▶ **BRIEF**
In the material below, the required lines run from the one containing "## (1) Starting point" through the one containing "The cell holds". Copy those lines exactly, ends included, and nothing else.

▶ **RECORDED DATA**
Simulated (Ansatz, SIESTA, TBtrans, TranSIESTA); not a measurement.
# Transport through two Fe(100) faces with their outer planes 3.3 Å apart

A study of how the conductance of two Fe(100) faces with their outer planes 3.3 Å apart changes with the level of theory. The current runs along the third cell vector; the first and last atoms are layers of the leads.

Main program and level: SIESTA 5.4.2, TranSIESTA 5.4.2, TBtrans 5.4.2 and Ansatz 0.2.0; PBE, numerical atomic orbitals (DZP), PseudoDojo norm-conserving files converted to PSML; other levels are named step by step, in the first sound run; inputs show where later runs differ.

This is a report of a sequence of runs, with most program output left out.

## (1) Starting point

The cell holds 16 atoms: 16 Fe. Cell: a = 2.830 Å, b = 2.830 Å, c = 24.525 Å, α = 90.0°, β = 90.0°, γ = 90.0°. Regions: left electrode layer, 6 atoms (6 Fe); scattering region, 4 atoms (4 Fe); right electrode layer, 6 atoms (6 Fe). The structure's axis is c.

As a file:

▶ **YOUR SOLUTION**
## (1) Starting point

The cell holds 16 atoms: 16 Fe. Cell: a = 2.830 Å, b = 2.830 Å, c = 24.525 Å, α = 90.0°, β = 90.0°, γ = 90.0°. Regions: left electrode layer, 6 atoms (6 Fe); scattering region, 4 atoms (4 Fe); right electrode layer, 6 atoms (6 Fe). The structure's axis is c.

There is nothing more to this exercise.